[Required action] Set down each entry exactly as it stands, without altering a single character.

____________

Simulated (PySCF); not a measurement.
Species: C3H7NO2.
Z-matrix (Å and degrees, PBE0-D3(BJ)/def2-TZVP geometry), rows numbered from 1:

____________

[Answer box]
Simulated (PySCF); not a measurement.
Species: C3H7NO2.
Z-matrix (Å and degrees, PBE0-D3(BJ)/def2-TZVP geometry), rows numbered from 1:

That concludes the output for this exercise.